(Extracted material):
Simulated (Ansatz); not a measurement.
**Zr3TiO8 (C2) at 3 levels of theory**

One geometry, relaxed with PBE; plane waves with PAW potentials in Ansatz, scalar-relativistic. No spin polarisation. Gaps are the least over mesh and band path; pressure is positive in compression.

(Work order): Transcribe all of the data above, character for character.

(Expected answer):
Simulated (Ansatz); not a measurement.
**Zr3TiO8 (C2) at 3 levels of theory**

One geometry, relaxed with PBE; plane waves with PAW potentials in Ansatz, scalar-relativistic. No spin polarisation. Gaps are the least over mesh and band path; pressure is positive in compression.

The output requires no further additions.